▶ _Work item_: Transcribe the records word for word, beginning with the first line and ending with the line that contains "Q: Estimate the wall time of this run."; include nothing else.

---------- Data records

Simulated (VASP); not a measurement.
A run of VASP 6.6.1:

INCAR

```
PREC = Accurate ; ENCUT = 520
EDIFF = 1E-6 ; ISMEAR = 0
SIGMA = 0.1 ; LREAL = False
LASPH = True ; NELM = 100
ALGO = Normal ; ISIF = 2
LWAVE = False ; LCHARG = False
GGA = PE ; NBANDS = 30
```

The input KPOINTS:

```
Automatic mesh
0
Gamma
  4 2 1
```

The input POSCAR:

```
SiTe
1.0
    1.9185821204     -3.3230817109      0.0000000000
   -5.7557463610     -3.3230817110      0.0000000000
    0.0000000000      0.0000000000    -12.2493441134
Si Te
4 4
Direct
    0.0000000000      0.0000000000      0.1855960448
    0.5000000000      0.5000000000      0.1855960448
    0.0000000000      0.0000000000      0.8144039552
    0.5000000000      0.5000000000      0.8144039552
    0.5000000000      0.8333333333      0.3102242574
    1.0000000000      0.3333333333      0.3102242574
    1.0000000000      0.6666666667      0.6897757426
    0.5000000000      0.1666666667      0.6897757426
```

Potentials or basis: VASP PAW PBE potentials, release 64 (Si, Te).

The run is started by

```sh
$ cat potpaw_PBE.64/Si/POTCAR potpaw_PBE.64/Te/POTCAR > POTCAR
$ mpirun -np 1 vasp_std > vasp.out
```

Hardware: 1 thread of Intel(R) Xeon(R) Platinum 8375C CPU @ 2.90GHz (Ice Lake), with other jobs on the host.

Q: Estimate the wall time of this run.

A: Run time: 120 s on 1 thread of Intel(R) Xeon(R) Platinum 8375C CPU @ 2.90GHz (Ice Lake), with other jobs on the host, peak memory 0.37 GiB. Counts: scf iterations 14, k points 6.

--------------------

▶ _Response_:
Simulated (VASP); not a measurement.
A run of VASP 6.6.1:

INCAR

```
PREC = Accurate ; ENCUT = 520
EDIFF = 1E-6 ; ISMEAR = 0
SIGMA = 0.1 ; LREAL = False
LASPH = True ; NELM = 100
ALGO = Normal ; ISIF = 2
LWAVE = False ; LCHARG = False
GGA = PE ; NBANDS = 30
```

The input KPOINTS:

```
Automatic mesh
0
Gamma
  4 2 1
```

The input POSCAR:

```
SiTe
1.0
    1.9185821204     -3.3230817109      0.0000000000
   -5.7557463610     -3.3230817110      0.0000000000
    0.0000000000      0.0000000000    -12.2493441134
Si Te
4 4
Direct
    0.0000000000      0.0000000000      0.1855960448
    0.5000000000      0.5000000000      0.1855960448
    0.0000000000      0.0000000000      0.8144039552
    0.5000000000      0.5000000000      0.8144039552
    0.5000000000      0.8333333333      0.3102242574
    1.0000000000      0.3333333333      0.3102242574
    1.0000000000      0.6666666667      0.6897757426
    0.5000000000      0.1666666667      0.6897757426
```

Potentials or basis: VASP PAW PBE potentials, release 64 (Si, Te).

The run is started by

```sh
$ cat potpaw_PBE.64/Si/POTCAR potpaw_PBE.64/Te/POTCAR > POTCAR
$ mpirun -np 1 vasp_std > vasp.out
```

Hardware: 1 thread of Intel(R) Xeon(R) Platinum 8375C CPU @ 2.90GHz (Ice Lake), with other jobs on the host.

Q: Estimate the wall time of this run.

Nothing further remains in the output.